## Required action
Your task is to print each record exactly as it reads.

## Exercise data
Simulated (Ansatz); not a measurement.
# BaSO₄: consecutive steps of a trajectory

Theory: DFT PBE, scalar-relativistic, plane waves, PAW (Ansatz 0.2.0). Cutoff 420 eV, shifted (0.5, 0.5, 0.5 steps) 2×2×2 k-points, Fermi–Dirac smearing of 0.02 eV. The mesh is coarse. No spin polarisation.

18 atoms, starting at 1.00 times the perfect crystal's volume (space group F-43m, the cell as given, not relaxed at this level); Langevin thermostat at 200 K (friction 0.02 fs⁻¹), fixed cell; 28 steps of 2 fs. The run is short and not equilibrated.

## Expected answer
Simulated (Ansatz); not a measurement.
# BaSO₄: consecutive steps of a trajectory

Theory: DFT PBE, scalar-relativistic, plane waves, PAW (Ansatz 0.2.0). Cutoff 420 eV, shifted (0.5, 0.5, 0.5 steps) 2×2×2 k-points, Fermi–Dirac smearing of 0.02 eV. The mesh is coarse. No spin polarisation.

18 atoms, starting at 1.00 times the perfect crystal's volume (space group F-43m, the cell as given, not relaxed at this level); Langevin thermostat at 200 K (friction 0.02 fs⁻¹), fixed cell; 28 steps of 2 fs. The run is short and not equilibrated.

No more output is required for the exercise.